▶ [Required action] Please write every entry out again, exactly as it reads below.

::::::::::

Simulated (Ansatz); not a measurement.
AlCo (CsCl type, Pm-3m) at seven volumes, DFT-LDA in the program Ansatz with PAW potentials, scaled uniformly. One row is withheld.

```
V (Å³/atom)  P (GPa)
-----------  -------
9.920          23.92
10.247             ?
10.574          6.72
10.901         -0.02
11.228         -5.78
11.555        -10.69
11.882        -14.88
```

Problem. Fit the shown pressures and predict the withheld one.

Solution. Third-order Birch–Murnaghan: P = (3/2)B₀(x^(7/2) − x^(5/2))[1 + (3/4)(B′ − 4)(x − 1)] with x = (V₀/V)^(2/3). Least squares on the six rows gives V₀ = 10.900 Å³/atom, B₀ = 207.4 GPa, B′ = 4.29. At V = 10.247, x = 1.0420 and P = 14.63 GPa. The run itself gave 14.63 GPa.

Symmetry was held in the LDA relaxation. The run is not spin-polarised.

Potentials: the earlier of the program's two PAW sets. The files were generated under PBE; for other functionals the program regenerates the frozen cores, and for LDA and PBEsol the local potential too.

::::::::::

▶ [Exercise output]
Simulated (Ansatz); not a measurement.
AlCo (CsCl type, Pm-3m) at seven volumes, DFT-LDA in the program Ansatz with PAW potentials, scaled uniformly. One row is withheld.

```
V (Å³/atom)  P (GPa)
-----------  -------
9.920          23.92
10.247             ?
10.574          6.72
10.901         -0.02
11.228         -5.78
11.555        -10.69
11.882        -14.88
```

Problem. Fit the shown pressures and predict the withheld one.

Solution. Third-order Birch–Murnaghan: P = (3/2)B₀(x^(7/2) − x^(5/2))[1 + (3/4)(B′ − 4)(x − 1)] with x = (V₀/V)^(2/3). Least squares on the six rows gives V₀ = 10.900 Å³/atom, B₀ = 207.4 GPa, B′ = 4.29. At V = 10.247, x = 1.0420 and P = 14.63 GPa. The run itself gave 14.63 GPa.

Symmetry was held in the LDA relaxation. The run is not spin-polarised.

Potentials: the earlier of the program's two PAW sets. The files were generated under PBE; for other functionals the program regenerates the frozen cores, and for LDA and PBEsol the local potential too.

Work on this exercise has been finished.